-------- RECORDED INFORMATION --------

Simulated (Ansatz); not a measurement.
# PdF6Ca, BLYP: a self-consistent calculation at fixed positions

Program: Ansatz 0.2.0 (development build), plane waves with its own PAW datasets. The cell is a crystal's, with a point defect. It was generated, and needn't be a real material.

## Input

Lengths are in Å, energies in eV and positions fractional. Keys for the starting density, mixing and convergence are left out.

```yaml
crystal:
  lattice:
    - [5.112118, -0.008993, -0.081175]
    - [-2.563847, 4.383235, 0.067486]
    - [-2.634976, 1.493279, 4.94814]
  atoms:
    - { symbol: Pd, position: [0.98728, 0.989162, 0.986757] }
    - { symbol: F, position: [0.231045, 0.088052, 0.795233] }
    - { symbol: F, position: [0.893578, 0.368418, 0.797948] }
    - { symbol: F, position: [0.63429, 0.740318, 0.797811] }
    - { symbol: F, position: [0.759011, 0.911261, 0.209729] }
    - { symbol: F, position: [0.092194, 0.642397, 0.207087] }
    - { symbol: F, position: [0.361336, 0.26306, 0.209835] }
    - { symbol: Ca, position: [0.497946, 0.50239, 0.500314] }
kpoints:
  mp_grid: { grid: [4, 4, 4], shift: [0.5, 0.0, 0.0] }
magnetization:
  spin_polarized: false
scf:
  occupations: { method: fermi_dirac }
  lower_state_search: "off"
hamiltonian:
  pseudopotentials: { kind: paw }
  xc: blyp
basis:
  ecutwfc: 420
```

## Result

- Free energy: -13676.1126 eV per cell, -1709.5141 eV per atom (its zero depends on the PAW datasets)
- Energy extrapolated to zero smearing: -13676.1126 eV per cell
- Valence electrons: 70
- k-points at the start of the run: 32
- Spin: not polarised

--------

Output must consist only of the listing's lines from the first through the line with "# PdF6Ca, BLYP: a", reproduced word for word.

**TASK RESULT:**
Simulated (Ansatz); not a measurement.
# PdF6Ca, BLYP: a self-consistent calculation at fixed positions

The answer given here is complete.